------------------------

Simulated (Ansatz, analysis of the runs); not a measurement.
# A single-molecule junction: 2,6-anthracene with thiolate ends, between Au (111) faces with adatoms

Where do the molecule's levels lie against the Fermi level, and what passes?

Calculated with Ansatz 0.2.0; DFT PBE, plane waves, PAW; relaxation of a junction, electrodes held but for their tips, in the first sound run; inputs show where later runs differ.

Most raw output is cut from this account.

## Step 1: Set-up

------------------------

__Exercise__:
Repeat the listing above word for word, with no line missing.

__Exercise response__:
Simulated (Ansatz, analysis of the runs); not a measurement.
# A single-molecule junction: 2,6-anthracene with thiolate ends, between Au (111) faces with adatoms

Where do the molecule's levels lie against the Fermi level, and what passes?

Calculated with Ansatz 0.2.0; DFT PBE, plane waves, PAW; relaxation of a junction, electrodes held but for their tips, in the first sound run; inputs show where later runs differ.

Most raw output is cut from this account.

## Step 1: Set-up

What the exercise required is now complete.